═════ DATASET EXCERPTS

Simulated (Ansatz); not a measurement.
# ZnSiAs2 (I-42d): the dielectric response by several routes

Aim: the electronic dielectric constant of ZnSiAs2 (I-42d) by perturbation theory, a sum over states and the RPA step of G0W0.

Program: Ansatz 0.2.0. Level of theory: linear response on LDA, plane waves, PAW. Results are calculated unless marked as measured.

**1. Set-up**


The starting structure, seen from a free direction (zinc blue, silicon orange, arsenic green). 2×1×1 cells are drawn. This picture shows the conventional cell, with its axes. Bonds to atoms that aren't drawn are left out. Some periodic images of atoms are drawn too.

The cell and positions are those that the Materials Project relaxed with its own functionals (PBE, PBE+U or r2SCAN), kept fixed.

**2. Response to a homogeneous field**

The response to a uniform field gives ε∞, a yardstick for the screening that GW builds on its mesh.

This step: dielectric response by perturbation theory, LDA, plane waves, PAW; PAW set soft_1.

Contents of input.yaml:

══════════

_WORK REQUEST:_ Looking at the material above, please copy exactly every line from its first line through the line containing "a homogeneous field**", with both ends included and nothing else.

_WRITTEN SOLUTION:_
Simulated (Ansatz); not a measurement.
# ZnSiAs2 (I-42d): the dielectric response by several routes

Aim: the electronic dielectric constant of ZnSiAs2 (I-42d) by perturbation theory, a sum over states and the RPA step of G0W0.

Program: Ansatz 0.2.0. Level of theory: linear response on LDA, plane waves, PAW. Results are calculated unless marked as measured.

**1. Set-up**


The starting structure, seen from a free direction (zinc blue, silicon orange, arsenic green). 2×1×1 cells are drawn. This picture shows the conventional cell, with its axes. Bonds to atoms that aren't drawn are left out. Some periodic images of atoms are drawn too.

The cell and positions are those that the Materials Project relaxed with its own functionals (PBE, PBE+U or r2SCAN), kept fixed.

**2. Response to a homogeneous field**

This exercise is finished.